[ACTION ITEM]
In the listing below, find the line with "System: 2H-TiI2 bilayer, 2H", then repeat exactly every line from the top through that one.

━━━
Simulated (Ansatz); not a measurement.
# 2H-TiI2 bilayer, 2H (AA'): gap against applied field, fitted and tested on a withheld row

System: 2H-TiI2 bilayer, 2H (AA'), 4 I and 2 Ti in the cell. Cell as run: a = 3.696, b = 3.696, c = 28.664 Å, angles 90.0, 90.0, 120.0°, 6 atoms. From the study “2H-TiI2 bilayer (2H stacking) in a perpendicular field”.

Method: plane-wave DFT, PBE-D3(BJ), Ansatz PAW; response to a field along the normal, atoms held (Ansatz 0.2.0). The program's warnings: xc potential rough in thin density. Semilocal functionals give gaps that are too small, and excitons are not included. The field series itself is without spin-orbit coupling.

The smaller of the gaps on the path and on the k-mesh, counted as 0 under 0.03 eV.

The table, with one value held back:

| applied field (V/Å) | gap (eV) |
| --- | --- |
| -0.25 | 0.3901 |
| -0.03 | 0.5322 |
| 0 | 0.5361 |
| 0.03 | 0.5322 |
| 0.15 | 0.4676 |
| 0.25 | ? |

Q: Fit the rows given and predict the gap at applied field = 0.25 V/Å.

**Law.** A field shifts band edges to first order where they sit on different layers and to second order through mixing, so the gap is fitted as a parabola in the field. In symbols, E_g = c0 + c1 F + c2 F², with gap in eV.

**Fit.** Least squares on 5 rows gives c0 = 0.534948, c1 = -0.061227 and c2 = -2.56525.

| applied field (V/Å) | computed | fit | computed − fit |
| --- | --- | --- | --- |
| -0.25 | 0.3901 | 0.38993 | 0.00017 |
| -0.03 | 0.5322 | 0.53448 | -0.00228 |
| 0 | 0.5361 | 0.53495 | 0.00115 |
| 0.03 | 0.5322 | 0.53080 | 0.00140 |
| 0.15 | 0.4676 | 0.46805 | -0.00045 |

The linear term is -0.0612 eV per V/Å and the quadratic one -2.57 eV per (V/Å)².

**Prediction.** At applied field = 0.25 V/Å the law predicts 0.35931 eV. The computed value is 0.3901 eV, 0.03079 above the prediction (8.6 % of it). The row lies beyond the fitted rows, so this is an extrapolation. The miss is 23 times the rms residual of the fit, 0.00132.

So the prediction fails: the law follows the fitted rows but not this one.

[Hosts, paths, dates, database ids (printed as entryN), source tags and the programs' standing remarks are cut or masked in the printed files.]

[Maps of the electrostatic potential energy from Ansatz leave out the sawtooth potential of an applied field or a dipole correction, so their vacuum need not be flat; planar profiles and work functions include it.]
━━━

[TASK SOLUTION]
Simulated (Ansatz); not a measurement.
# 2H-TiI2 bilayer, 2H (AA'): gap against applied field, fitted and tested on a withheld row

System: 2H-TiI2 bilayer, 2H (AA'), 4 I and 2 Ti in the cell. Cell as run: a = 3.696, b = 3.696, c = 28.664 Å, angles 90.0, 90.0, 120.0°, 6 atoms. From the study “2H-TiI2 bilayer (2H stacking) in a perpendicular field”.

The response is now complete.